┄┄┄┄┄┄┄┄┄┄┄┄┄┄┄┄┄┄┄┄

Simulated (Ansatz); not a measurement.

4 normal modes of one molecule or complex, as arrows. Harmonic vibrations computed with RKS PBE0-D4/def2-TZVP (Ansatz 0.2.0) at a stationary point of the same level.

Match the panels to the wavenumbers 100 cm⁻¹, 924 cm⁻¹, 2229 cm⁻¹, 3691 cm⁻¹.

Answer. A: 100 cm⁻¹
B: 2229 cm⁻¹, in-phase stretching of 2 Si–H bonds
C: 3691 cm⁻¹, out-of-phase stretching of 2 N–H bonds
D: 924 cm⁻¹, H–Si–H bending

┄┄┄┄┄┄┄┄┄┄┄┄┄┄┄┄┄┄┄┄

Output all of the records above unchanged.

• [EXERCISE ANSWER]
Simulated (Ansatz); not a measurement.

4 normal modes of one molecule or complex, as arrows. Harmonic vibrations computed with RKS PBE0-D4/def2-TZVP (Ansatz 0.2.0) at a stationary point of the same level.

Match the panels to the wavenumbers 100 cm⁻¹, 924 cm⁻¹, 2229 cm⁻¹, 3691 cm⁻¹.

Answer. A: 100 cm⁻¹
B: 2229 cm⁻¹, in-phase stretching of 2 Si–H bonds
C: 3691 cm⁻¹, out-of-phase stretching of 2 N–H bonds
D: 924 cm⁻¹, H–Si–H bending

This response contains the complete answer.